-- WORK REQUEST --
Would you retype the records below exactly as they appear?

----- GIVEN INFORMATION
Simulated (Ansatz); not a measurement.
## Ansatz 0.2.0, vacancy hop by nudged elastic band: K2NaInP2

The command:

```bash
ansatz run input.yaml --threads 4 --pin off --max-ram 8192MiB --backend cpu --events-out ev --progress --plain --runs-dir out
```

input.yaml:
----------

-- RESPONSE BOX --
Simulated (Ansatz); not a measurement.
## Ansatz 0.2.0, vacancy hop by nudged elastic band: K2NaInP2

The command:

```bash
ansatz run input.yaml --threads 4 --pin off --max-ram 8192MiB --backend cpu --events-out ev --progress --plain --runs-dir out
```

input.yaml:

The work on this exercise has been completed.